•••

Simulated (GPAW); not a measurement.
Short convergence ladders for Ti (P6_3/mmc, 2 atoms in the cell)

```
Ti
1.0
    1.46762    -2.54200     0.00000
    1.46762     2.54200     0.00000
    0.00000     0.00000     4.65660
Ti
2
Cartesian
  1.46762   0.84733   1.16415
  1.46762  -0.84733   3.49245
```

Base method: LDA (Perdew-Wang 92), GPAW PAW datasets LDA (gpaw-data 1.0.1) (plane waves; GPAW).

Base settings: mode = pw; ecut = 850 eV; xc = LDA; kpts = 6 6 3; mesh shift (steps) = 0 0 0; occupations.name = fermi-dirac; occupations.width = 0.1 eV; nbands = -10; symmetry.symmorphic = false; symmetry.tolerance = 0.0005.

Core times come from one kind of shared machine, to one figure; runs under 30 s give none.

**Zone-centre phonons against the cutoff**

•••

--- Requirement ---
Give the data back in full, matching it character for character.

--- Response area ---
Simulated (GPAW); not a measurement.
Short convergence ladders for Ti (P6_3/mmc, 2 atoms in the cell)

```
Ti
1.0
    1.46762    -2.54200     0.00000
    1.46762     2.54200     0.00000
    0.00000     0.00000     4.65660
Ti
2
Cartesian
  1.46762   0.84733   1.16415
  1.46762  -0.84733   3.49245
```

Base method: LDA (Perdew-Wang 92), GPAW PAW datasets LDA (gpaw-data 1.0.1) (plane waves; GPAW).

Base settings: mode = pw; ecut = 850 eV; xc = LDA; kpts = 6 6 3; mesh shift (steps) = 0 0 0; occupations.name = fermi-dirac; occupations.width = 0.1 eV; nbands = -10; symmetry.symmorphic = false; symmetry.tolerance = 0.0005.

Core times come from one kind of shared machine, to one figure; runs under 30 s give none.

**Zone-centre phonons against the cutoff**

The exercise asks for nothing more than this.